## Information shown
++++++
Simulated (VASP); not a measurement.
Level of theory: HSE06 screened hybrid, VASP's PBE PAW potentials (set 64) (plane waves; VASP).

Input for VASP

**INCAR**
++++++

## Work item
Write the listing out again, exactly as shown above.

## Exercise answer
Simulated (VASP); not a measurement.
Level of theory: HSE06 screened hybrid, VASP's PBE PAW potentials (set 64) (plane waves; VASP).

Input for VASP

**INCAR**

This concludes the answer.